▸ Requirement:
Copy exactly the lines of the data below that run from the line holding "# ZrO2: the cost of one run" through the line holding "The structure is", both ends included.

-*-*-

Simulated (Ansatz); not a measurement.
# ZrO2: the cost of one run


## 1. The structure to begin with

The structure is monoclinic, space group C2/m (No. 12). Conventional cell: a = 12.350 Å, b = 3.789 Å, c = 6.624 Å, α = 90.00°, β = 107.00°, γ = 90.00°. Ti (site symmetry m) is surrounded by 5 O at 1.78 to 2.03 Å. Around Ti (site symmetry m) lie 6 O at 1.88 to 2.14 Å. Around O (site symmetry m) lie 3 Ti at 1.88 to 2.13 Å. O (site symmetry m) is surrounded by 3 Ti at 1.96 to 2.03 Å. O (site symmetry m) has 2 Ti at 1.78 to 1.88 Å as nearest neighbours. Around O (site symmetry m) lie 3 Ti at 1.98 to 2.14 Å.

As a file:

-*-*-

▸ Worked solution:
# ZrO2: the cost of one run


## 1. The structure to begin with

The structure is monoclinic, space group C2/m (No. 12). Conventional cell: a = 12.350 Å, b = 3.789 Å, c = 6.624 Å, α = 90.00°, β = 107.00°, γ = 90.00°. Ti (site symmetry m) is surrounded by 5 O at 1.78 to 2.03 Å. Around Ti (site symmetry m) lie 6 O at 1.88 to 2.14 Å. Around O (site symmetry m) lie 3 Ti at 1.88 to 2.13 Å. O (site symmetry m) is surrounded by 3 Ti at 1.96 to 2.03 Å. O (site symmetry m) has 2 Ti at 1.78 to 1.88 Å as nearest neighbours. Around O (site symmetry m) lie 3 Ti at 1.98 to 2.14 Å.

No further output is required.